=== Section Start ===

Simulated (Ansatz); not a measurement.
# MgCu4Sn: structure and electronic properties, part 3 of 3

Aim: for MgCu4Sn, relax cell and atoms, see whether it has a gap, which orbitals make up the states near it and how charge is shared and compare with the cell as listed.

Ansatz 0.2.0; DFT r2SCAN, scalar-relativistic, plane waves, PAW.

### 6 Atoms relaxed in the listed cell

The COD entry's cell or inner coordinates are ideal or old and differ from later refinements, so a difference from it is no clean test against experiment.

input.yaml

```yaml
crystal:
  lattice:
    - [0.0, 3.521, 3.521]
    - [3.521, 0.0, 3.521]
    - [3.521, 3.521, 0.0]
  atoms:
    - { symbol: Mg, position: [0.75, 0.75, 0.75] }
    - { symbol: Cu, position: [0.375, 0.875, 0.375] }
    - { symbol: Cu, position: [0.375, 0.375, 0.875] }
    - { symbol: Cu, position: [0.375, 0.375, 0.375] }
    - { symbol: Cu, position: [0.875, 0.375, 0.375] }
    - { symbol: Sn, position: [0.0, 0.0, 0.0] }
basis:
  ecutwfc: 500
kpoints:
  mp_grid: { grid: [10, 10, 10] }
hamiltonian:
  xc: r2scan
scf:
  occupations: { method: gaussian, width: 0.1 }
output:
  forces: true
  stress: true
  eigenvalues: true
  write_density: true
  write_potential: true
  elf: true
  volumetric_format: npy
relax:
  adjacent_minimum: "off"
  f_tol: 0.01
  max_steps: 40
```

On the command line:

=== Section End ===

ACTION ITEM. Start at the first line of the entries and stop at the line that contains "### 6 Atoms relaxed in the listed cell". Repeat every line in that span exactly, and nothing beyond it.

TASK RESPONSE.
Simulated (Ansatz); not a measurement.
# MgCu4Sn: structure and electronic properties, part 3 of 3

Aim: for MgCu4Sn, relax cell and atoms, see whether it has a gap, which orbitals make up the states near it and how charge is shared and compare with the cell as listed.

Ansatz 0.2.0; DFT r2SCAN, scalar-relativistic, plane waves, PAW.

### 6 Atoms relaxed in the listed cell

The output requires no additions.